· · ·

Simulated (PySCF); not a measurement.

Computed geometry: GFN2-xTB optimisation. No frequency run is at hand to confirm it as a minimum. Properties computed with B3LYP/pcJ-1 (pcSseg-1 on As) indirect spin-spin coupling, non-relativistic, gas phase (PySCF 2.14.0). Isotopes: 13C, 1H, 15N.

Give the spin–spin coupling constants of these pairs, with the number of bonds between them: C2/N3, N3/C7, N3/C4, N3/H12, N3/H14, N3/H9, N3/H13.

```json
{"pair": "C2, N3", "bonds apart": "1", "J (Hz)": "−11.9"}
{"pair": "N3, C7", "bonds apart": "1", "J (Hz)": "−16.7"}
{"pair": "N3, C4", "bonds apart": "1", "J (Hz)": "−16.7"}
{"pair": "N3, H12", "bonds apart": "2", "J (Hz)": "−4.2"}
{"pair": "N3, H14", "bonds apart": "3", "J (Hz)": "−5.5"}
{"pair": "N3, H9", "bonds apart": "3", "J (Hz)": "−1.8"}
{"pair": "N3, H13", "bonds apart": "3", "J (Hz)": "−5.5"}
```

· · ·

ACTIVITY
The full listing above should be reproduced exactly.

RESPONSE BOX
Simulated (PySCF); not a measurement.

Computed geometry: GFN2-xTB optimisation. No frequency run is at hand to confirm it as a minimum. Properties computed with B3LYP/pcJ-1 (pcSseg-1 on As) indirect spin-spin coupling, non-relativistic, gas phase (PySCF 2.14.0). Isotopes: 13C, 1H, 15N.

Give the spin–spin coupling constants of these pairs, with the number of bonds between them: C2/N3, N3/C7, N3/C4, N3/H12, N3/H14, N3/H9, N3/H13.

```json
{"pair": "C2, N3", "bonds apart": "1", "J (Hz)": "−11.9"}
{"pair": "N3, C7", "bonds apart": "1", "J (Hz)": "−16.7"}
{"pair": "N3, C4", "bonds apart": "1", "J (Hz)": "−16.7"}
{"pair": "N3, H12", "bonds apart": "2", "J (Hz)": "−4.2"}
{"pair": "N3, H14", "bonds apart": "3", "J (Hz)": "−5.5"}
{"pair": "N3, H9", "bonds apart": "3", "J (Hz)": "−1.8"}
{"pair": "N3, H13", "bonds apart": "3", "J (Hz)": "−5.5"}
```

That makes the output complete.